[DATASET]:
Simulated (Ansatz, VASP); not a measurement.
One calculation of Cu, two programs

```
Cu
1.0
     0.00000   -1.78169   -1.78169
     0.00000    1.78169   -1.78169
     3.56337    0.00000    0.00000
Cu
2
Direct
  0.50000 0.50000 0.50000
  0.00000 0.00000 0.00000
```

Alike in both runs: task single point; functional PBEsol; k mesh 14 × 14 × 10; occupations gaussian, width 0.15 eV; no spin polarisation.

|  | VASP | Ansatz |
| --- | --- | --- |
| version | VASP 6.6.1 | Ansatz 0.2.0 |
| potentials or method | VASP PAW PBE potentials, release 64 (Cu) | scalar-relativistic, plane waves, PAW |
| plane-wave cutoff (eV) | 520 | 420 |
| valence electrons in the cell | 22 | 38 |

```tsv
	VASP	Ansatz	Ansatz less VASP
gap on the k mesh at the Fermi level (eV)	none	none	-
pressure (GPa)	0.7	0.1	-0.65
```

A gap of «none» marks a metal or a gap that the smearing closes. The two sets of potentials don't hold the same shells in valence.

[WORK INSTRUCTION]: The records above are to be given again in full, exactly as written.

[ANSWER BOX]:
Simulated (Ansatz, VASP); not a measurement.
One calculation of Cu, two programs

```
Cu
1.0
     0.00000   -1.78169   -1.78169
     0.00000    1.78169   -1.78169
     3.56337    0.00000    0.00000
Cu
2
Direct
  0.50000 0.50000 0.50000
  0.00000 0.00000 0.00000
```

Alike in both runs: task single point; functional PBEsol; k mesh 14 × 14 × 10; occupations gaussian, width 0.15 eV; no spin polarisation.

|  | VASP | Ansatz |
| --- | --- | --- |
| version | VASP 6.6.1 | Ansatz 0.2.0 |
| potentials or method | VASP PAW PBE potentials, release 64 (Cu) | scalar-relativistic, plane waves, PAW |
| plane-wave cutoff (eV) | 520 | 420 |
| valence electrons in the cell | 22 | 38 |

```tsv
	VASP	Ansatz	Ansatz less VASP
gap on the k mesh at the Fermi level (eV)	none	none	-
pressure (GPa)	0.7	0.1	-0.65
```

A gap of «none» marks a metal or a gap that the smearing closes. The two sets of potentials don't hold the same shells in valence.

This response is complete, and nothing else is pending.